→ Record set:
········

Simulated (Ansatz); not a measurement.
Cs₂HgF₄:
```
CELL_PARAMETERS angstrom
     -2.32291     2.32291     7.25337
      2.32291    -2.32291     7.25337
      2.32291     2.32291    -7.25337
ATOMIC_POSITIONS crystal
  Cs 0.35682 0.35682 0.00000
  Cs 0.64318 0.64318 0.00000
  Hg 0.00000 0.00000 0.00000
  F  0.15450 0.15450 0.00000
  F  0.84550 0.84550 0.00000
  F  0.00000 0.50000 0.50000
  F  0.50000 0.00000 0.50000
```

········

Taking the entries above, please repeat each one exactly.

→ Your response:
Simulated (Ansatz); not a measurement.
Cs₂HgF₄:
```
CELL_PARAMETERS angstrom
     -2.32291     2.32291     7.25337
      2.32291    -2.32291     7.25337
      2.32291     2.32291    -7.25337
ATOMIC_POSITIONS crystal
  Cs 0.35682 0.35682 0.00000
  Cs 0.64318 0.64318 0.00000
  Hg 0.00000 0.00000 0.00000
  F  0.15450 0.15450 0.00000
  F  0.84550 0.84550 0.00000
  F  0.00000 0.50000 0.50000
  F  0.50000 0.00000 0.50000
```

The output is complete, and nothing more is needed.